****

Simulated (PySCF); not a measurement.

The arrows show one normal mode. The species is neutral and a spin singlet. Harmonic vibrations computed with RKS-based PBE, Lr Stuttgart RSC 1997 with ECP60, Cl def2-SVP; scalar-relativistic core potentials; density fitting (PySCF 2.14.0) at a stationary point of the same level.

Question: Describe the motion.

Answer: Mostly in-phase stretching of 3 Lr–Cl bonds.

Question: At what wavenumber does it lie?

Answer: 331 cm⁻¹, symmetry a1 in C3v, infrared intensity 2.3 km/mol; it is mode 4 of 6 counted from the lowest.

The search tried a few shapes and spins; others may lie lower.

****

> [Action item]: Retype the whole listing above. Please keep it exact.

> [Task response]:
Simulated (PySCF); not a measurement.

The arrows show one normal mode. The species is neutral and a spin singlet. Harmonic vibrations computed with RKS-based PBE, Lr Stuttgart RSC 1997 with ECP60, Cl def2-SVP; scalar-relativistic core potentials; density fitting (PySCF 2.14.0) at a stationary point of the same level.

Question: Describe the motion.

Answer: Mostly in-phase stretching of 3 Lr–Cl bonds.

Question: At what wavenumber does it lie?

Answer: 331 cm⁻¹, symmetry a1 in C3v, infrared intensity 2.3 km/mol; it is mode 4 of 6 counted from the lowest.

The search tried a few shapes and spins; others may lie lower.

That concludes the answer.